——

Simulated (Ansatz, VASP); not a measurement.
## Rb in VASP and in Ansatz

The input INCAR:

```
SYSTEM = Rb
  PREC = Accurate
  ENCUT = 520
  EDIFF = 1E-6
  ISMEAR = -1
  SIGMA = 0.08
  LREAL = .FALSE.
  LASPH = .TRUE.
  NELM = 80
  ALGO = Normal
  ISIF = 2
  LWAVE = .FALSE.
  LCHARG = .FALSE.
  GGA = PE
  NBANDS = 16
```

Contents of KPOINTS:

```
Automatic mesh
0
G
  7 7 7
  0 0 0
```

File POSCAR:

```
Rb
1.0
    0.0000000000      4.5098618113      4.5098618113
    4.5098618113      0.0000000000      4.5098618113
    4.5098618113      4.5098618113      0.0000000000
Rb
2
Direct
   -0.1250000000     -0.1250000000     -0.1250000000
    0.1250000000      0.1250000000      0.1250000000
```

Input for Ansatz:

——

▶ **Assignment**: Print each entry exactly as it was written.

▶ **Worked solution**:
Simulated (Ansatz, VASP); not a measurement.
## Rb in VASP and in Ansatz

The input INCAR:

```
SYSTEM = Rb
  PREC = Accurate
  ENCUT = 520
  EDIFF = 1E-6
  ISMEAR = -1
  SIGMA = 0.08
  LREAL = .FALSE.
  LASPH = .TRUE.
  NELM = 80
  ALGO = Normal
  ISIF = 2
  LWAVE = .FALSE.
  LCHARG = .FALSE.
  GGA = PE
  NBANDS = 16
```

Contents of KPOINTS:

```
Automatic mesh
0
G
  7 7 7
  0 0 0
```

File POSCAR:

```
Rb
1.0
    0.0000000000      4.5098618113      4.5098618113
    4.5098618113      0.0000000000      4.5098618113
    4.5098618113      4.5098618113      0.0000000000
Rb
2
Direct
   -0.1250000000     -0.1250000000     -0.1250000000
    0.1250000000      0.1250000000      0.1250000000
```

Input for Ansatz:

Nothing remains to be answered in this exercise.